REQUIREMENT ▸
Copy exactly the lines of the data below that run from the line holding "What moves the field gradients of Sr3V2O8?" through the line holding "Run 3: r2SCAN, at", both ends included.

--------------------------------

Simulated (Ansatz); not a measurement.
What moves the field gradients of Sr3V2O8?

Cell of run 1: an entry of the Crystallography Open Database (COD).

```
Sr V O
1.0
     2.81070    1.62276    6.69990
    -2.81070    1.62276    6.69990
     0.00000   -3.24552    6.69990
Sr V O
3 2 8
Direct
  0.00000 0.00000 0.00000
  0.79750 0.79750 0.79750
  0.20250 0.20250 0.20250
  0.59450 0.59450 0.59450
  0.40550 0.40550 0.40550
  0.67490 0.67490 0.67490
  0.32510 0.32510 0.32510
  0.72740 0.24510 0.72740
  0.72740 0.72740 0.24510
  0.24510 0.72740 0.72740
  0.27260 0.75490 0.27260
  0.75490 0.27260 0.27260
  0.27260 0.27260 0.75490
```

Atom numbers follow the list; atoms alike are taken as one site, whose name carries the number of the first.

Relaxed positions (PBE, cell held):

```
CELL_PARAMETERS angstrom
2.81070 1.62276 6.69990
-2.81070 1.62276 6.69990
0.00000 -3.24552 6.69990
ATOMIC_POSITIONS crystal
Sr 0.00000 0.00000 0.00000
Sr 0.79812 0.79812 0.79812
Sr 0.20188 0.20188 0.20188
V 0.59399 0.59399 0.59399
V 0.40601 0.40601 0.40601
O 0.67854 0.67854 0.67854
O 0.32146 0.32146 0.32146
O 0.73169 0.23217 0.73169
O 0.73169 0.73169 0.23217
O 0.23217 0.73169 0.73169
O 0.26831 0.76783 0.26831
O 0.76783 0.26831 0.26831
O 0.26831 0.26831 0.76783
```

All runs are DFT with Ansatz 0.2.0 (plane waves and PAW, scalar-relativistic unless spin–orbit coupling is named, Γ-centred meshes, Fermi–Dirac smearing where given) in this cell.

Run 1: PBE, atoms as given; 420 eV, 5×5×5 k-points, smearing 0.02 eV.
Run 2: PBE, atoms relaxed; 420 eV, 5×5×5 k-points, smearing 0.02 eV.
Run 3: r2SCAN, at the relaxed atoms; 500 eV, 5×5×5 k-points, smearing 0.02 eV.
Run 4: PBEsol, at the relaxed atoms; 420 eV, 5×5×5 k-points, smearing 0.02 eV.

--------------------------------

REPLY ▸
What moves the field gradients of Sr3V2O8?

Cell of run 1: an entry of the Crystallography Open Database (COD).

```
Sr V O
1.0
     2.81070    1.62276    6.69990
    -2.81070    1.62276    6.69990
     0.00000   -3.24552    6.69990
Sr V O
3 2 8
Direct
  0.00000 0.00000 0.00000
  0.79750 0.79750 0.79750
  0.20250 0.20250 0.20250
  0.59450 0.59450 0.59450
  0.40550 0.40550 0.40550
  0.67490 0.67490 0.67490
  0.32510 0.32510 0.32510
  0.72740 0.24510 0.72740
  0.72740 0.72740 0.24510
  0.24510 0.72740 0.72740
  0.27260 0.75490 0.27260
  0.75490 0.27260 0.27260
  0.27260 0.27260 0.75490
```

Atom numbers follow the list; atoms alike are taken as one site, whose name carries the number of the first.

Relaxed positions (PBE, cell held):

```
CELL_PARAMETERS angstrom
2.81070 1.62276 6.69990
-2.81070 1.62276 6.69990
0.00000 -3.24552 6.69990
ATOMIC_POSITIONS crystal
Sr 0.00000 0.00000 0.00000
Sr 0.79812 0.79812 0.79812
Sr 0.20188 0.20188 0.20188
V 0.59399 0.59399 0.59399
V 0.40601 0.40601 0.40601
O 0.67854 0.67854 0.67854
O 0.32146 0.32146 0.32146
O 0.73169 0.23217 0.73169
O 0.73169 0.73169 0.23217
O 0.23217 0.73169 0.73169
O 0.26831 0.76783 0.26831
O 0.76783 0.26831 0.26831
O 0.26831 0.26831 0.76783
```

All runs are DFT with Ansatz 0.2.0 (plane waves and PAW, scalar-relativistic unless spin–orbit coupling is named, Γ-centred meshes, Fermi–Dirac smearing where given) in this cell.

Run 1: PBE, atoms as given; 420 eV, 5×5×5 k-points, smearing 0.02 eV.
Run 2: PBE, atoms relaxed; 420 eV, 5×5×5 k-points, smearing 0.02 eV.
Run 3: r2SCAN, at the relaxed atoms; 500 eV, 5×5×5 k-points, smearing 0.02 eV.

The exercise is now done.